Would you print the full listing word for word?

Start of Block

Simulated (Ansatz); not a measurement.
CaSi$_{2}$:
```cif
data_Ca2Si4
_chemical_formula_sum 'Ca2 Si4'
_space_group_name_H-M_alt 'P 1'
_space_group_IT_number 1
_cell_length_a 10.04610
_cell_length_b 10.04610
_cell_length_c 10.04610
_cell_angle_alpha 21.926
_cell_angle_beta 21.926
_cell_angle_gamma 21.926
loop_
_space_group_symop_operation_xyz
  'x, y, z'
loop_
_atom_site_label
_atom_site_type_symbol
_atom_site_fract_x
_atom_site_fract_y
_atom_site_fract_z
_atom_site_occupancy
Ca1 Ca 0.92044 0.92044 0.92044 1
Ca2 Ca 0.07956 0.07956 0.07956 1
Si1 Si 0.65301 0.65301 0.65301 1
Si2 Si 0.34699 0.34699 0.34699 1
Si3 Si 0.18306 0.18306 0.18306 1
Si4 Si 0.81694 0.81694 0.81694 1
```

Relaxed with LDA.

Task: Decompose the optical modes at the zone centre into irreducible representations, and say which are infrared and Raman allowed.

End of Block

» ANSWER SPACE
Simulated (Ansatz); not a measurement.
CaSi$_{2}$:
```cif
data_Ca2Si4
_chemical_formula_sum 'Ca2 Si4'
_space_group_name_H-M_alt 'P 1'
_space_group_IT_number 1
_cell_length_a 10.04610
_cell_length_b 10.04610
_cell_length_c 10.04610
_cell_angle_alpha 21.926
_cell_angle_beta 21.926
_cell_angle_gamma 21.926
loop_
_space_group_symop_operation_xyz
  'x, y, z'
loop_
_atom_site_label
_atom_site_type_symbol
_atom_site_fract_x
_atom_site_fract_y
_atom_site_fract_z
_atom_site_occupancy
Ca1 Ca 0.92044 0.92044 0.92044 1
Ca2 Ca 0.07956 0.07956 0.07956 1
Si1 Si 0.65301 0.65301 0.65301 1
Si2 Si 0.34699 0.34699 0.34699 1
Si3 Si 0.18306 0.18306 0.18306 1
Si4 Si 0.81694 0.81694 0.81694 1
```

Relaxed with LDA.

Task: Decompose the optical modes at the zone centre into irreducible representations, and say which are infrared and Raman allowed.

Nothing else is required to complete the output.